════
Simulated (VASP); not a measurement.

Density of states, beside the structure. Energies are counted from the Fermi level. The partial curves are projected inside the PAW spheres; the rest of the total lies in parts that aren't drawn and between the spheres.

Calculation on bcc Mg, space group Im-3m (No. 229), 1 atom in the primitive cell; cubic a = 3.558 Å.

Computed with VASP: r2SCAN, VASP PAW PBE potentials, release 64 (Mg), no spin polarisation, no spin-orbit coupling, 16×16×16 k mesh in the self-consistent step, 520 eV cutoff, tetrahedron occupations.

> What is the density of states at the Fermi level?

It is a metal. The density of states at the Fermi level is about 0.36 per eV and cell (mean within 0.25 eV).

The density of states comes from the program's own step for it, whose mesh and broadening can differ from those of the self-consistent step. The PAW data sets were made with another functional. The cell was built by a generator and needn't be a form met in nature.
════

Write out a verbatim copy of the data, beginning with its first line and ending with the line that contains "It is a metal.".

Simulated (VASP); not a measurement.

Density of states, beside the structure. Energies are counted from the Fermi level. The partial curves are projected inside the PAW spheres; the rest of the total lies in parts that aren't drawn and between the spheres.

Calculation on bcc Mg, space group Im-3m (No. 229), 1 atom in the primitive cell; cubic a = 3.558 Å.

Computed with VASP: r2SCAN, VASP PAW PBE potentials, release 64 (Mg), no spin polarisation, no spin-orbit coupling, 16×16×16 k mesh in the self-consistent step, 520 eV cutoff, tetrahedron occupations.

> What is the density of states at the Fermi level?

It is a metal. The density of states at the Fermi level is about 0.36 per eV and cell (mean within 0.25 eV).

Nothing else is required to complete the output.